• [Brief]: Return the full listing exactly as it is written.

• [Extracted material]:
=== Begin Enclosure ===

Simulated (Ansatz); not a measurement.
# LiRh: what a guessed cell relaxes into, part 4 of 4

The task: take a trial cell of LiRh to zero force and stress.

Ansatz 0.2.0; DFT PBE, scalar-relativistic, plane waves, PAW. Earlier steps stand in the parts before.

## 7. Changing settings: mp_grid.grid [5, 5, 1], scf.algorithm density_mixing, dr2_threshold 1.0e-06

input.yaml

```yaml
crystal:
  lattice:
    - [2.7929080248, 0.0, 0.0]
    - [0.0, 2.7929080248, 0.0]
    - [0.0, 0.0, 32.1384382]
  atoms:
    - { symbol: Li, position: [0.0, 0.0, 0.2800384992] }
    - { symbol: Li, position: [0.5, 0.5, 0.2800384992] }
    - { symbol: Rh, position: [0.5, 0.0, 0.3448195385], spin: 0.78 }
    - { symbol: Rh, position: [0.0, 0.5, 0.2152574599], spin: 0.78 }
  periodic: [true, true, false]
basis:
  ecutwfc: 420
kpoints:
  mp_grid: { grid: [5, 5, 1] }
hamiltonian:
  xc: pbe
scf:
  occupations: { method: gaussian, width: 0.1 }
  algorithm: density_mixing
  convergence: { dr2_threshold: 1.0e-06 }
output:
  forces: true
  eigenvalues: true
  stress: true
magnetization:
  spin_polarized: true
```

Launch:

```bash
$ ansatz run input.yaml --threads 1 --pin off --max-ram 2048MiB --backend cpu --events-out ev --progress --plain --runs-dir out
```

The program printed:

=== End Enclosure ===

• [Exercise response]:
Simulated (Ansatz); not a measurement.
# LiRh: what a guessed cell relaxes into, part 4 of 4

The task: take a trial cell of LiRh to zero force and stress.

Ansatz 0.2.0; DFT PBE, scalar-relativistic, plane waves, PAW. Earlier steps stand in the parts before.

## 7. Changing settings: mp_grid.grid [5, 5, 1], scf.algorithm density_mixing, dr2_threshold 1.0e-06

input.yaml

```yaml
crystal:
  lattice:
    - [2.7929080248, 0.0, 0.0]
    - [0.0, 2.7929080248, 0.0]
    - [0.0, 0.0, 32.1384382]
  atoms:
    - { symbol: Li, position: [0.0, 0.0, 0.2800384992] }
    - { symbol: Li, position: [0.5, 0.5, 0.2800384992] }
    - { symbol: Rh, position: [0.5, 0.0, 0.3448195385], spin: 0.78 }
    - { symbol: Rh, position: [0.0, 0.5, 0.2152574599], spin: 0.78 }
  periodic: [true, true, false]
basis:
  ecutwfc: 420
kpoints:
  mp_grid: { grid: [5, 5, 1] }
hamiltonian:
  xc: pbe
scf:
  occupations: { method: gaussian, width: 0.1 }
  algorithm: density_mixing
  convergence: { dr2_threshold: 1.0e-06 }
output:
  forces: true
  eigenvalues: true
  stress: true
magnetization:
  spin_polarized: true
```

Launch:

```bash
$ ansatz run input.yaml --threads 1 --pin off --max-ram 2048MiB --backend cpu --events-out ev --progress --plain --runs-dir out
```

The program printed:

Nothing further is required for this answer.